→ Given entries
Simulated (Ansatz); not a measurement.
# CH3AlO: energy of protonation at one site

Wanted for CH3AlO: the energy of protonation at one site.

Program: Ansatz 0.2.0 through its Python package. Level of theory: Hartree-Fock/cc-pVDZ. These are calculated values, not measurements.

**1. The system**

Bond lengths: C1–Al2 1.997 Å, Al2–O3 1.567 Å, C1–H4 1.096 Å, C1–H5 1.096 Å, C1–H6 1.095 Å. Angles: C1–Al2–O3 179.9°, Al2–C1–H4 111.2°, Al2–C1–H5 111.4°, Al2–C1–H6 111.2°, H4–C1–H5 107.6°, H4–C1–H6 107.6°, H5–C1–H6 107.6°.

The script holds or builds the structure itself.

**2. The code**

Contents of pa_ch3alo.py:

→ Requirement
Only certain lines are wanted. Please return exactly those from the top of the data through the line with "Bond lengths: C1–Al2".

→ Your solution
Simulated (Ansatz); not a measurement.
# CH3AlO: energy of protonation at one site

Wanted for CH3AlO: the energy of protonation at one site.

Program: Ansatz 0.2.0 through its Python package. Level of theory: Hartree-Fock/cc-pVDZ. These are calculated values, not measurements.

**1. The system**

Bond lengths: C1–Al2 1.997 Å, Al2–O3 1.567 Å, C1–H4 1.096 Å, C1–H5 1.096 Å, C1–H6 1.095 Å. Angles: C1–Al2–O3 179.9°, Al2–C1–H4 111.2°, Al2–C1–H5 111.4°, Al2–C1–H6 111.2°, H4–C1–H5 107.6°, H4–C1–H6 107.6°, H5–C1–H6 107.6°.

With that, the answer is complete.